» **Task item**
Set down the lines below exactly as they stand, please. Go from the first through the one containing "first, for PBE.".

» **Input data**
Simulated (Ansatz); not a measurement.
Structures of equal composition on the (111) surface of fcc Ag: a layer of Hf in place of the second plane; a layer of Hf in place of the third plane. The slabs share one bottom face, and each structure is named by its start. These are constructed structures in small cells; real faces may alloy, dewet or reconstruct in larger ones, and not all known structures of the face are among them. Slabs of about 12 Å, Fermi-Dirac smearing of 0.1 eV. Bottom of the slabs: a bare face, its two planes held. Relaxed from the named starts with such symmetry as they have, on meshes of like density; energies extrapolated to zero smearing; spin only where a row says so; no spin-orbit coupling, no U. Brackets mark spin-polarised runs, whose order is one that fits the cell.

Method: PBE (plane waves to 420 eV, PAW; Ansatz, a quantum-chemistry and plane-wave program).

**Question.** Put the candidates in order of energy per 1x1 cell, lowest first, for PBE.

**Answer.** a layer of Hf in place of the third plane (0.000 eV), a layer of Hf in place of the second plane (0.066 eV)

» **Expected answer**
Simulated (Ansatz); not a measurement.
Structures of equal composition on the (111) surface of fcc Ag: a layer of Hf in place of the second plane; a layer of Hf in place of the third plane. The slabs share one bottom face, and each structure is named by its start. These are constructed structures in small cells; real faces may alloy, dewet or reconstruct in larger ones, and not all known structures of the face are among them. Slabs of about 12 Å, Fermi-Dirac smearing of 0.1 eV. Bottom of the slabs: a bare face, its two planes held. Relaxed from the named starts with such symmetry as they have, on meshes of like density; energies extrapolated to zero smearing; spin only where a row says so; no spin-orbit coupling, no U. Brackets mark spin-polarised runs, whose order is one that fits the cell.

Method: PBE (plane waves to 420 eV, PAW; Ansatz, a quantum-chemistry and plane-wave program).

**Question.** Put the candidates in order of energy per 1x1 cell, lowest first, for PBE.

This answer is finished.